▶ [Supplied data]:
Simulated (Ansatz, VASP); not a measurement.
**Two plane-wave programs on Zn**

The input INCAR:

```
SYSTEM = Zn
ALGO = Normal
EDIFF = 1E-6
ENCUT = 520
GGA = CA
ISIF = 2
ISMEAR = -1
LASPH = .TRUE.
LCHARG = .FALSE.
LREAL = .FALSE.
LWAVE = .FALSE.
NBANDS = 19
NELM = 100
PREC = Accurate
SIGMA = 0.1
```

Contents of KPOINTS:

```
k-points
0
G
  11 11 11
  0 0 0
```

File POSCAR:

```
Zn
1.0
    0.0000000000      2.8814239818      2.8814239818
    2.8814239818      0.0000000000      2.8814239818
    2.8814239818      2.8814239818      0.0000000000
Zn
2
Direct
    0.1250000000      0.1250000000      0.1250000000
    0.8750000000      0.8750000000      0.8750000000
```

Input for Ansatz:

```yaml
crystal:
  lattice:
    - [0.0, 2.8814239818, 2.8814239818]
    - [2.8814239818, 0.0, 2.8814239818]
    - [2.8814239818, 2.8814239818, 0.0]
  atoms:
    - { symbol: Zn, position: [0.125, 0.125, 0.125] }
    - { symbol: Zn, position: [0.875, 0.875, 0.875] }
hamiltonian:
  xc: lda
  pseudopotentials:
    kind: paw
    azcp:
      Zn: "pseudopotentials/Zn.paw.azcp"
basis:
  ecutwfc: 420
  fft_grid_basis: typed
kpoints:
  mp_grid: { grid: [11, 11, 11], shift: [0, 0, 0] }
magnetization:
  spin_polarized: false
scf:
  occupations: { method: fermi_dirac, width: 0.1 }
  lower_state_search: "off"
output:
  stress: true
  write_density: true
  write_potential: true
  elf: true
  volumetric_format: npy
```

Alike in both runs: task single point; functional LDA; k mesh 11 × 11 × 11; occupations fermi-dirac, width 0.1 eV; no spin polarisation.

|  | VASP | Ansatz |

▶ [Activity]:
Write out the listing exactly from its first line to the line containing "Alike in both". Both of those lines belong in the answer.

▶ [Task output]:
Simulated (Ansatz, VASP); not a measurement.
**Two plane-wave programs on Zn**

The input INCAR:

```
SYSTEM = Zn
ALGO = Normal
EDIFF = 1E-6
ENCUT = 520
GGA = CA
ISIF = 2
ISMEAR = -1
LASPH = .TRUE.
LCHARG = .FALSE.
LREAL = .FALSE.
LWAVE = .FALSE.
NBANDS = 19
NELM = 100
PREC = Accurate
SIGMA = 0.1
```

Contents of KPOINTS:

```
k-points
0
G
  11 11 11
  0 0 0
```

File POSCAR:

```
Zn
1.0
    0.0000000000      2.8814239818      2.8814239818
    2.8814239818      0.0000000000      2.8814239818
    2.8814239818      2.8814239818      0.0000000000
Zn
2
Direct
    0.1250000000      0.1250000000      0.1250000000
    0.8750000000      0.8750000000      0.8750000000
```

Input for Ansatz:

```yaml
crystal:
  lattice:
    - [0.0, 2.8814239818, 2.8814239818]
    - [2.8814239818, 0.0, 2.8814239818]
    - [2.8814239818, 2.8814239818, 0.0]
  atoms:
    - { symbol: Zn, position: [0.125, 0.125, 0.125] }
    - { symbol: Zn, position: [0.875, 0.875, 0.875] }
hamiltonian:
  xc: lda
  pseudopotentials:
    kind: paw
    azcp:
      Zn: "pseudopotentials/Zn.paw.azcp"
basis:
  ecutwfc: 420
  fft_grid_basis: typed
kpoints:
  mp_grid: { grid: [11, 11, 11], shift: [0, 0, 0] }
magnetization:
  spin_polarized: false
scf:
  occupations: { method: fermi_dirac, width: 0.1 }
  lower_state_search: "off"
output:
  stress: true
  write_density: true
  write_potential: true
  elf: true
  volumetric_format: npy
```

Alike in both runs: task single point; functional LDA; k mesh 11 × 11 × 11; occupations fermi-dirac, width 0.1 eV; no spin polarisation.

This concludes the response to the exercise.